Activity: Give back each line below verbatim.

Records supplied:
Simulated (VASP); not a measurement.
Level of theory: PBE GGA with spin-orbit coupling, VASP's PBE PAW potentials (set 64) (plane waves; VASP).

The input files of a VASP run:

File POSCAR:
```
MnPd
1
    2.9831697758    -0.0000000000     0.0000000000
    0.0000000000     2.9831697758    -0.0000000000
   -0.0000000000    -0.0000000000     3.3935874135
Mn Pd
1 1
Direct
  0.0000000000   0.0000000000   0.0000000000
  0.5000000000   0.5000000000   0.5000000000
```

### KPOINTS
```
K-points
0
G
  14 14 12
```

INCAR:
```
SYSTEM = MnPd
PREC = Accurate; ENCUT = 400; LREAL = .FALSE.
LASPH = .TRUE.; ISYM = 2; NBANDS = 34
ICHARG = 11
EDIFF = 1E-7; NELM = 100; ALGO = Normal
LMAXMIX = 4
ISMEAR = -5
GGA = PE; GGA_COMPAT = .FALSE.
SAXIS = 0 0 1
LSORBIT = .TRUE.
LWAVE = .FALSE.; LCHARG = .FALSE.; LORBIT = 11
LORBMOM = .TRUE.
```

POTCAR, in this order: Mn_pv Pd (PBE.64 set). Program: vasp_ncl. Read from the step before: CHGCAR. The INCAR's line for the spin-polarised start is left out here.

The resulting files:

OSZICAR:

Exercise result:
Simulated (VASP); not a measurement.
Level of theory: PBE GGA with spin-orbit coupling, VASP's PBE PAW potentials (set 64) (plane waves; VASP).

The input files of a VASP run:

File POSCAR:
```
MnPd
1
    2.9831697758    -0.0000000000     0.0000000000
    0.0000000000     2.9831697758    -0.0000000000
   -0.0000000000    -0.0000000000     3.3935874135
Mn Pd
1 1
Direct
  0.0000000000   0.0000000000   0.0000000000
  0.5000000000   0.5000000000   0.5000000000
```

### KPOINTS
```
K-points
0
G
  14 14 12
```

INCAR:
```
SYSTEM = MnPd
PREC = Accurate; ENCUT = 400; LREAL = .FALSE.
LASPH = .TRUE.; ISYM = 2; NBANDS = 34
ICHARG = 11
EDIFF = 1E-7; NELM = 100; ALGO = Normal
LMAXMIX = 4
ISMEAR = -5
GGA = PE; GGA_COMPAT = .FALSE.
SAXIS = 0 0 1
LSORBIT = .TRUE.
LWAVE = .FALSE.; LCHARG = .FALSE.; LORBIT = 11
LORBMOM = .TRUE.
```

POTCAR, in this order: Mn_pv Pd (PBE.64 set). Program: vasp_ncl. Read from the step before: CHGCAR. The INCAR's line for the spin-polarised start is left out here.

The resulting files:

OSZICAR:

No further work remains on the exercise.